BRIEF: Below is a listing. Write out exactly its lines between the one holding "1.459 | 1.5463 |" and the one holding "2.755 | 1.5849 |", inclusive.

SOURCE MATERIAL:
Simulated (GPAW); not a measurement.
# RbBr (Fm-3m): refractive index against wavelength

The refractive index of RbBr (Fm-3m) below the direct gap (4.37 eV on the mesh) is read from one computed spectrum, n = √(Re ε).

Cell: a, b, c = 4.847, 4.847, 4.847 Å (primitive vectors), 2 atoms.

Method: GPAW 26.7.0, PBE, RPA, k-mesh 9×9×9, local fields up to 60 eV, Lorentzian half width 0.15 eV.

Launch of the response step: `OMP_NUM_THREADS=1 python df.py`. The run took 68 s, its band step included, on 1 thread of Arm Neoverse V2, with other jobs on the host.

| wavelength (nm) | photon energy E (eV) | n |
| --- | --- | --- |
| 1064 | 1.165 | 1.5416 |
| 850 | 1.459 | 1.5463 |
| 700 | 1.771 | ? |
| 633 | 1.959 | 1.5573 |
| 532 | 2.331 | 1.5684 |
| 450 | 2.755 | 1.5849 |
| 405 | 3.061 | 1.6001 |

RESPONSE:
| 850 | 1.459 | 1.5463 |
| 700 | 1.771 | ? |
| 633 | 1.959 | 1.5573 |
| 532 | 2.331 | 1.5684 |
| 450 | 2.755 | 1.5849 |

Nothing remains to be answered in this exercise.